Work item:
Repeat word for word the opening stretch of the entries, from the first line through the line containing "- Potentials or".

Provided information:
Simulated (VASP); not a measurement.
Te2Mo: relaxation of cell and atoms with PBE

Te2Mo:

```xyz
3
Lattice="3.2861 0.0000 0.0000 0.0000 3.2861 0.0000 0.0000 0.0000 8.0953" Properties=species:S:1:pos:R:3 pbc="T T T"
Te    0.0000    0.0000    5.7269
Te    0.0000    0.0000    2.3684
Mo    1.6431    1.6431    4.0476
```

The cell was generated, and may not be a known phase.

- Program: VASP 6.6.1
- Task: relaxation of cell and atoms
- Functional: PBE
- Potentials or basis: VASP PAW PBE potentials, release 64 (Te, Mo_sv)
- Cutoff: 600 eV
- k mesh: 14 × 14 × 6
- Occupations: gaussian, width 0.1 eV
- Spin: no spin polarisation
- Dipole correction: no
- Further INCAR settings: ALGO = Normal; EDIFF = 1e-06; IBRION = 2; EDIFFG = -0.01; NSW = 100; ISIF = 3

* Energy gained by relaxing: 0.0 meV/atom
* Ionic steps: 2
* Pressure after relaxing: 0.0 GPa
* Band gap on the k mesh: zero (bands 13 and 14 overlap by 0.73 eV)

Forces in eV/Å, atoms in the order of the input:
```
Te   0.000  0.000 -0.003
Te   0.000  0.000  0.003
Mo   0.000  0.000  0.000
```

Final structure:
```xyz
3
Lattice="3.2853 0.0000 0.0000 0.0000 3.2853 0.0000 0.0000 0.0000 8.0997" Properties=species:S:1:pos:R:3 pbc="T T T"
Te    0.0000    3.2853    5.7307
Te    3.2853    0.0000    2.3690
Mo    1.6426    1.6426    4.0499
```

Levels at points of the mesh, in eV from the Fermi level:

Exercise output:
Simulated (VASP); not a measurement.
Te2Mo: relaxation of cell and atoms with PBE

Te2Mo:

```xyz
3
Lattice="3.2861 0.0000 0.0000 0.0000 3.2861 0.0000 0.0000 0.0000 8.0953" Properties=species:S:1:pos:R:3 pbc="T T T"
Te    0.0000    0.0000    5.7269
Te    0.0000    0.0000    2.3684
Mo    1.6431    1.6431    4.0476
```

The cell was generated, and may not be a known phase.

- Program: VASP 6.6.1
- Task: relaxation of cell and atoms
- Functional: PBE
- Potentials or basis: VASP PAW PBE potentials, release 64 (Te, Mo_sv)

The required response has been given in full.